◆ **Requirement**
Go to the line holding "# NiH: one input, then a changed one" in the entries below and write out exactly every line down to and including the line holding "First run: DFT, LDA, PAW".

◆ **Supplied records**
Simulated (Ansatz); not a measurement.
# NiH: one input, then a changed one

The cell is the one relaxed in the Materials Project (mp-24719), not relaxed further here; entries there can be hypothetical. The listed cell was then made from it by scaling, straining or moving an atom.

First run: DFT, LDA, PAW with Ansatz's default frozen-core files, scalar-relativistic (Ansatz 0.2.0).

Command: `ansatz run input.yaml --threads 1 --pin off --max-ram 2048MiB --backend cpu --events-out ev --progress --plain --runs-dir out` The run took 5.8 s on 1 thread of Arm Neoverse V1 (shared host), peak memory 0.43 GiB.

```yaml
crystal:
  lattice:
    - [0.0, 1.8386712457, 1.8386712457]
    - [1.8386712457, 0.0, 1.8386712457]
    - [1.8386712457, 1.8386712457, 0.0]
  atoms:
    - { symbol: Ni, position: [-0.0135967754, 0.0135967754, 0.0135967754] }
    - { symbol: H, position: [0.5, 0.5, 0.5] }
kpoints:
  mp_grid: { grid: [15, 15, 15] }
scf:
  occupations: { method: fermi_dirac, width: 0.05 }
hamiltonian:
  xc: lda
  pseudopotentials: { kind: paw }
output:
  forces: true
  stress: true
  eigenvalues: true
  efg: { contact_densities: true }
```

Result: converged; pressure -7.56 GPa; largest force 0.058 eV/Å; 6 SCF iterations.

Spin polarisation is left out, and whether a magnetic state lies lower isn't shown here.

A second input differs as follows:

◆ **Exercise result**
# NiH: one input, then a changed one

The cell is the one relaxed in the Materials Project (mp-24719), not relaxed further here; entries there can be hypothetical. The listed cell was then made from it by scaling, straining or moving an atom.

First run: DFT, LDA, PAW with Ansatz's default frozen-core files, scalar-relativistic (Ansatz 0.2.0).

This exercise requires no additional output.